+ + +
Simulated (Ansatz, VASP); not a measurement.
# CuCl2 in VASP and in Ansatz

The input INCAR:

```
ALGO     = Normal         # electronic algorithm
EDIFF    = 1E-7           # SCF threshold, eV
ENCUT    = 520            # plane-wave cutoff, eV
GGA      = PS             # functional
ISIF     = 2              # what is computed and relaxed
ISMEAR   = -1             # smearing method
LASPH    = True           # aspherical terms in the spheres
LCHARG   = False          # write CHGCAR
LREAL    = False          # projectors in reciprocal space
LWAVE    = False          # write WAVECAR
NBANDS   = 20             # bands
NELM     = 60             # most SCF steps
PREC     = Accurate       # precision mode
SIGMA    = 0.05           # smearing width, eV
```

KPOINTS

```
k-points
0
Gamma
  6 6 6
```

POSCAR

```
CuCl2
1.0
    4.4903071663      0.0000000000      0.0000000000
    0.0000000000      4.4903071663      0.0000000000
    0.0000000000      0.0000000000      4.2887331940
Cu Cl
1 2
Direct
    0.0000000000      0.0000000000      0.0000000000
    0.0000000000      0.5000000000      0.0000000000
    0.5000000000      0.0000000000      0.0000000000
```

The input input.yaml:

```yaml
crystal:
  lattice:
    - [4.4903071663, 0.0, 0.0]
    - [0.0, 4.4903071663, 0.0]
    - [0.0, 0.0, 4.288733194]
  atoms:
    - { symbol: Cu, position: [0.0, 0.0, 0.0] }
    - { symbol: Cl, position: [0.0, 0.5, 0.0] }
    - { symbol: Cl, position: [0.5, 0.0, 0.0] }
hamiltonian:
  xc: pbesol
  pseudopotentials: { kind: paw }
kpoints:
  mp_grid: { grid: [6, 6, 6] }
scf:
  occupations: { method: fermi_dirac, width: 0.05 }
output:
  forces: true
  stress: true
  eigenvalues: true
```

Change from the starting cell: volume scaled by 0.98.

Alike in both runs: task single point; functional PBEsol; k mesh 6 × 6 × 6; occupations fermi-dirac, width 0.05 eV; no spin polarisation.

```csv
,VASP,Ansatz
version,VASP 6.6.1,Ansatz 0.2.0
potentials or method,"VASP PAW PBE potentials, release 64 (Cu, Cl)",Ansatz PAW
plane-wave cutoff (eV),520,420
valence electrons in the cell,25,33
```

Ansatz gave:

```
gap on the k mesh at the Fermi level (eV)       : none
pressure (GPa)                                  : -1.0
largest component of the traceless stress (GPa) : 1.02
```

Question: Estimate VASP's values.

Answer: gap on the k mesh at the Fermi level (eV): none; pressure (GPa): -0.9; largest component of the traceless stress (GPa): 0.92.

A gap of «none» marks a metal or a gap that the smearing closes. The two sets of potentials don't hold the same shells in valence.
+ + +

Exercise
Repeat exactly the lines of the listing above, from the one with "Question: Estimate VASP's values." down to the one with "Answer: gap on"; both of those lines belong in the range.

Task response
Question: Estimate VASP's values.

Answer: gap on the k mesh at the Fermi level (eV): none; pressure (GPa): -0.9; largest component of the traceless stress (GPa): 0.92.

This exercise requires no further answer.